* [RECORDS PROVIDED]:
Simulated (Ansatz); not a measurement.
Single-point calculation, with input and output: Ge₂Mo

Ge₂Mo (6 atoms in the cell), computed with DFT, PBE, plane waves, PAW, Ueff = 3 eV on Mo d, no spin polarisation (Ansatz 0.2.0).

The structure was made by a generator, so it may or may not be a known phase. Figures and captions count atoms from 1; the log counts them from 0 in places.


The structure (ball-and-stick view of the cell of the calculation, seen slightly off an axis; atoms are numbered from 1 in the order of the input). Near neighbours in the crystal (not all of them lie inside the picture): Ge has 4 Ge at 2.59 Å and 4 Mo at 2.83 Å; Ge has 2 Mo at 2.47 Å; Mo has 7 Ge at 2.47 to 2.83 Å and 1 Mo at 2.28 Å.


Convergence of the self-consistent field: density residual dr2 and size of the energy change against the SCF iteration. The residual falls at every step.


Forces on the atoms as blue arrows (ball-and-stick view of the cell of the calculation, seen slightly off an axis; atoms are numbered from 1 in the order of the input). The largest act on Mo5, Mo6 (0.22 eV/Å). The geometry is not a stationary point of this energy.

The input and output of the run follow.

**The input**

* [TASK ITEM]: Output, unchanged, the lines of the listing above from the first one through the one holding "The input and output of the run follow.". Leave out every line after it.

* [YOUR SOLUTION]:
Simulated (Ansatz); not a measurement.
Single-point calculation, with input and output: Ge₂Mo

Ge₂Mo (6 atoms in the cell), computed with DFT, PBE, plane waves, PAW, Ueff = 3 eV on Mo d, no spin polarisation (Ansatz 0.2.0).

The structure was made by a generator, so it may or may not be a known phase. Figures and captions count atoms from 1; the log counts them from 0 in places.


The structure (ball-and-stick view of the cell of the calculation, seen slightly off an axis; atoms are numbered from 1 in the order of the input). Near neighbours in the crystal (not all of them lie inside the picture): Ge has 4 Ge at 2.59 Å and 4 Mo at 2.83 Å; Ge has 2 Mo at 2.47 Å; Mo has 7 Ge at 2.47 to 2.83 Å and 1 Mo at 2.28 Å.


Convergence of the self-consistent field: density residual dr2 and size of the energy change against the SCF iteration. The residual falls at every step.


Forces on the atoms as blue arrows (ball-and-stick view of the cell of the calculation, seen slightly off an axis; atoms are numbered from 1 in the order of the input). The largest act on Mo5, Mo6 (0.22 eV/Å). The geometry is not a stationary point of this energy.

The input and output of the run follow.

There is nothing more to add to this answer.